The answer should be an exact repeat of the stretch of material below from the line containing "Job settings and" through the line containing "Level: state-averaged CASSCF".

'''

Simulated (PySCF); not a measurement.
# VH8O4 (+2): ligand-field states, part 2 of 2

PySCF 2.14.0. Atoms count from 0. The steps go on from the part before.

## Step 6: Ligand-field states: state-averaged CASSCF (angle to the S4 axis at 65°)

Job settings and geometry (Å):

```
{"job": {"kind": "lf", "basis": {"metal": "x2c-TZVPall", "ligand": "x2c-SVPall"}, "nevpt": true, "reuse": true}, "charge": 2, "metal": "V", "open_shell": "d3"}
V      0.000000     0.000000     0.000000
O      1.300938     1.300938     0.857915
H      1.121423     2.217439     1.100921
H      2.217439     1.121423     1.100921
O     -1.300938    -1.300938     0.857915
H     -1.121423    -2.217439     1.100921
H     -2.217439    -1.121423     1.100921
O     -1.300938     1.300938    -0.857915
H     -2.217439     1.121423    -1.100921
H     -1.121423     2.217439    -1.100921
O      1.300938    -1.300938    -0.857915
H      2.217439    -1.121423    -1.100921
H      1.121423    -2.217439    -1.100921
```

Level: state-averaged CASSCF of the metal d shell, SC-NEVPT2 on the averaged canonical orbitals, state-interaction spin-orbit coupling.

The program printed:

'''

EXPECTED ANSWER =>
Job settings and geometry (Å):

```
{"job": {"kind": "lf", "basis": {"metal": "x2c-TZVPall", "ligand": "x2c-SVPall"}, "nevpt": true, "reuse": true}, "charge": 2, "metal": "V", "open_shell": "d3"}
V      0.000000     0.000000     0.000000
O      1.300938     1.300938     0.857915
H      1.121423     2.217439     1.100921
H      2.217439     1.121423     1.100921
O     -1.300938    -1.300938     0.857915
H     -1.121423    -2.217439     1.100921
H     -2.217439    -1.121423     1.100921
O     -1.300938     1.300938    -0.857915
H     -2.217439     1.121423    -1.100921
H     -1.121423     2.217439    -1.100921
O      1.300938    -1.300938    -0.857915
H      2.217439    -1.121423    -1.100921
H      1.121423    -2.217439    -1.100921
```

Level: state-averaged CASSCF of the metal d shell, SC-NEVPT2 on the averaged canonical orbitals, state-interaction spin-orbit coupling.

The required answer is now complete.